**Data supplied**
* * * * * * * * *
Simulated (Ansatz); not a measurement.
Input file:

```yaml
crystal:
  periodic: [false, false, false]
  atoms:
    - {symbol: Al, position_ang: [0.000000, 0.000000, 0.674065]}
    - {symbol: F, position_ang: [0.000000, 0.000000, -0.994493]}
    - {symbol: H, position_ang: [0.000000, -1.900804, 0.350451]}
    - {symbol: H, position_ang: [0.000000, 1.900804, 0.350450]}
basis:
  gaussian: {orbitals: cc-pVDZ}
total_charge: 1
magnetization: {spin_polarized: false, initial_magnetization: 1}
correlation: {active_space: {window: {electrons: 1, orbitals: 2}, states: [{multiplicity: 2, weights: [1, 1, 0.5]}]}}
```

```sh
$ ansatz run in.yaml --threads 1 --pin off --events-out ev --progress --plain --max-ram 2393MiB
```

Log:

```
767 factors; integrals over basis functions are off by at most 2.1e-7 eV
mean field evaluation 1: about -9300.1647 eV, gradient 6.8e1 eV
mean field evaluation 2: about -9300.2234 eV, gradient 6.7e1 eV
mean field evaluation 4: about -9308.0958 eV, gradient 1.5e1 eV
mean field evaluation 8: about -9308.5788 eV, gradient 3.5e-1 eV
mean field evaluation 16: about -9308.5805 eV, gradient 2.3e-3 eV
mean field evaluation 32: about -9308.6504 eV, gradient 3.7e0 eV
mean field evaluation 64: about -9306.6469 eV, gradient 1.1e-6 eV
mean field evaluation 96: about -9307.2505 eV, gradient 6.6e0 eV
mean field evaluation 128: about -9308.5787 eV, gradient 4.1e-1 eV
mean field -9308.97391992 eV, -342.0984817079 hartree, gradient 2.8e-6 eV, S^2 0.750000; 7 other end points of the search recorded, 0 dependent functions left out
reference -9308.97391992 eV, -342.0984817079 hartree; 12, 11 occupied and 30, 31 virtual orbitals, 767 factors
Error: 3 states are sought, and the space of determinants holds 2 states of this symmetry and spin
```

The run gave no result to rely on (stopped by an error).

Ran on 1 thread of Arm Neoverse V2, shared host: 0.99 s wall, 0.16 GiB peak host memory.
* * * * * * * * *

**Assigned task**
Start at the first line of the entries above. Set down each line exactly through the one with "The run gave", and stop there.

**Written answer**
Simulated (Ansatz); not a measurement.
Input file:

```yaml
crystal:
  periodic: [false, false, false]
  atoms:
    - {symbol: Al, position_ang: [0.000000, 0.000000, 0.674065]}
    - {symbol: F, position_ang: [0.000000, 0.000000, -0.994493]}
    - {symbol: H, position_ang: [0.000000, -1.900804, 0.350451]}
    - {symbol: H, position_ang: [0.000000, 1.900804, 0.350450]}
basis:
  gaussian: {orbitals: cc-pVDZ}
total_charge: 1
magnetization: {spin_polarized: false, initial_magnetization: 1}
correlation: {active_space: {window: {electrons: 1, orbitals: 2}, states: [{multiplicity: 2, weights: [1, 1, 0.5]}]}}
```

```sh
$ ansatz run in.yaml --threads 1 --pin off --events-out ev --progress --plain --max-ram 2393MiB
```

Log:

```
767 factors; integrals over basis functions are off by at most 2.1e-7 eV
mean field evaluation 1: about -9300.1647 eV, gradient 6.8e1 eV
mean field evaluation 2: about -9300.2234 eV, gradient 6.7e1 eV
mean field evaluation 4: about -9308.0958 eV, gradient 1.5e1 eV
mean field evaluation 8: about -9308.5788 eV, gradient 3.5e-1 eV
mean field evaluation 16: about -9308.5805 eV, gradient 2.3e-3 eV
mean field evaluation 32: about -9308.6504 eV, gradient 3.7e0 eV
mean field evaluation 64: about -9306.6469 eV, gradient 1.1e-6 eV
mean field evaluation 96: about -9307.2505 eV, gradient 6.6e0 eV
mean field evaluation 128: about -9308.5787 eV, gradient 4.1e-1 eV
mean field -9308.97391992 eV, -342.0984817079 hartree, gradient 2.8e-6 eV, S^2 0.750000; 7 other end points of the search recorded, 0 dependent functions left out
reference -9308.97391992 eV, -342.0984817079 hartree; 12, 11 occupied and 30, 31 virtual orbitals, 767 factors
Error: 3 states are sought, and the space of determinants holds 2 states of this symmetry and spin
```

The run gave no result to rely on (stopped by an error).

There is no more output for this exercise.